## [Listed entries]
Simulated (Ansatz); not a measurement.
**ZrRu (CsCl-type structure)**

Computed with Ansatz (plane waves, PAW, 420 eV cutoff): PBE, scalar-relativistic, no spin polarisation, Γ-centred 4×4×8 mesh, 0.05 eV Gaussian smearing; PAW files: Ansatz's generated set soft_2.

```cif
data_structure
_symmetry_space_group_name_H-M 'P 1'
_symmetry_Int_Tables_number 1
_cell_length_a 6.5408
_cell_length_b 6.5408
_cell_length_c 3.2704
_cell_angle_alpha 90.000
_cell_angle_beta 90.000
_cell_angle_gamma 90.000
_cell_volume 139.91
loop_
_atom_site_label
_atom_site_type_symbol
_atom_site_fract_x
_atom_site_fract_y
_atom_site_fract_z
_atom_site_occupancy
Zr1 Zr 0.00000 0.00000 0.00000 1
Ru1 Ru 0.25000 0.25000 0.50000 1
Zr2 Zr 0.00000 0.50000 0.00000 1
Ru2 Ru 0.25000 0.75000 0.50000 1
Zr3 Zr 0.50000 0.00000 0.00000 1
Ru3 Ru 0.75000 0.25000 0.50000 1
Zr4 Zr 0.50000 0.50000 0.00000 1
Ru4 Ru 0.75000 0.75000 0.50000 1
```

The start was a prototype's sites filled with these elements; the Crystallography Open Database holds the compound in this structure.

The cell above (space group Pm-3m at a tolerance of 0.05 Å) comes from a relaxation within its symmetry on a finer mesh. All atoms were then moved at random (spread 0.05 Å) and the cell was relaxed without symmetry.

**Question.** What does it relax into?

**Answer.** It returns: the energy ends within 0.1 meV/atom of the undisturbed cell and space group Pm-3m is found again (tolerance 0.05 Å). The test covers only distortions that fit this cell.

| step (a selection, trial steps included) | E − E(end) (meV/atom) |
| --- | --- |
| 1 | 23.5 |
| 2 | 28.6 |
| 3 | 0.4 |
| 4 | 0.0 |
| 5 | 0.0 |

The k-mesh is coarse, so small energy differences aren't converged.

## [Assigned task]
Starting with the first line of the listing above and ending with the line that holds "The start was", return those lines exactly as written, both included.

## [Your response]
Simulated (Ansatz); not a measurement.
**ZrRu (CsCl-type structure)**

Computed with Ansatz (plane waves, PAW, 420 eV cutoff): PBE, scalar-relativistic, no spin polarisation, Γ-centred 4×4×8 mesh, 0.05 eV Gaussian smearing; PAW files: Ansatz's generated set soft_2.

```cif
data_structure
_symmetry_space_group_name_H-M 'P 1'
_symmetry_Int_Tables_number 1
_cell_length_a 6.5408
_cell_length_b 6.5408
_cell_length_c 3.2704
_cell_angle_alpha 90.000
_cell_angle_beta 90.000
_cell_angle_gamma 90.000
_cell_volume 139.91
loop_
_atom_site_label
_atom_site_type_symbol
_atom_site_fract_x
_atom_site_fract_y
_atom_site_fract_z
_atom_site_occupancy
Zr1 Zr 0.00000 0.00000 0.00000 1
Ru1 Ru 0.25000 0.25000 0.50000 1
Zr2 Zr 0.00000 0.50000 0.00000 1
Ru2 Ru 0.25000 0.75000 0.50000 1
Zr3 Zr 0.50000 0.00000 0.00000 1
Ru3 Ru 0.75000 0.25000 0.50000 1
Zr4 Zr 0.50000 0.50000 0.00000 1
Ru4 Ru 0.75000 0.75000 0.50000 1
```

The start was a prototype's sites filled with these elements; the Crystallography Open Database holds the compound in this structure.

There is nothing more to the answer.